WORK INSTRUCTION: Would you retype the listing below exactly as given?

══════

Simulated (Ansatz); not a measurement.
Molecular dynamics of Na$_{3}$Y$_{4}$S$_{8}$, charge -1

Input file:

══════

TASK SOLUTION:
Simulated (Ansatz); not a measurement.
Molecular dynamics of Na$_{3}$Y$_{4}$S$_{8}$, charge -1

Input file:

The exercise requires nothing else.